» Work item
Repeat verbatim, and only, the lines of the data below, beginning at the line that contains "Summarise the run." and stopping after the line that contains "After 35 accepted".

» Available data
▽
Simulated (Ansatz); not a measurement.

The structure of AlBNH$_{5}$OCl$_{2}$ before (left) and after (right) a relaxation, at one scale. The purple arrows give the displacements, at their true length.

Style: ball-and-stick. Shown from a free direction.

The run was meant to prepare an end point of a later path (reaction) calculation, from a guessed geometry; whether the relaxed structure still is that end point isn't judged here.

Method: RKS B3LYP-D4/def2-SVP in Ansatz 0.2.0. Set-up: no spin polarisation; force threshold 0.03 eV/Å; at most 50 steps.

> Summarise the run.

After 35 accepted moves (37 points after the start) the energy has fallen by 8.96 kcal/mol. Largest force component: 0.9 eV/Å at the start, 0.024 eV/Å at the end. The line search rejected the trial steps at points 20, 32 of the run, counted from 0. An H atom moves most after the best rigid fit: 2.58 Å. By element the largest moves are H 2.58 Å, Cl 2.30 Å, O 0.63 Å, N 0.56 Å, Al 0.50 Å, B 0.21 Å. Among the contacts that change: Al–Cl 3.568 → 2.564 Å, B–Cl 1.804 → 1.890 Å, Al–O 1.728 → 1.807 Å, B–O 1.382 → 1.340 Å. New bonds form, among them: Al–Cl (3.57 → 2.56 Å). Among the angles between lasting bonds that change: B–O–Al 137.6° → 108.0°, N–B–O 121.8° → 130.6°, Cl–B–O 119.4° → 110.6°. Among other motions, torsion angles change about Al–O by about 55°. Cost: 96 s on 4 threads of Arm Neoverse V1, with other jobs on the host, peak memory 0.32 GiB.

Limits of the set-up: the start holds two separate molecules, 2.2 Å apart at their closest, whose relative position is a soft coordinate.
△

» Exercise result
> Summarise the run.

After 35 accepted moves (37 points after the start) the energy has fallen by 8.96 kcal/mol. Largest force component: 0.9 eV/Å at the start, 0.024 eV/Å at the end. The line search rejected the trial steps at points 20, 32 of the run, counted from 0. An H atom moves most after the best rigid fit: 2.58 Å. By element the largest moves are H 2.58 Å, Cl 2.30 Å, O 0.63 Å, N 0.56 Å, Al 0.50 Å, B 0.21 Å. Among the contacts that change: Al–Cl 3.568 → 2.564 Å, B–Cl 1.804 → 1.890 Å, Al–O 1.728 → 1.807 Å, B–O 1.382 → 1.340 Å. New bonds form, among them: Al–Cl (3.57 → 2.56 Å). Among the angles between lasting bonds that change: B–O–Al 137.6° → 108.0°, N–B–O 121.8° → 130.6°, Cl–B–O 119.4° → 110.6°. Among other motions, torsion angles change about Al–O by about 55°. Cost: 96 s on 4 threads of Arm Neoverse V1, with other jobs on the host, peak memory 0.32 GiB.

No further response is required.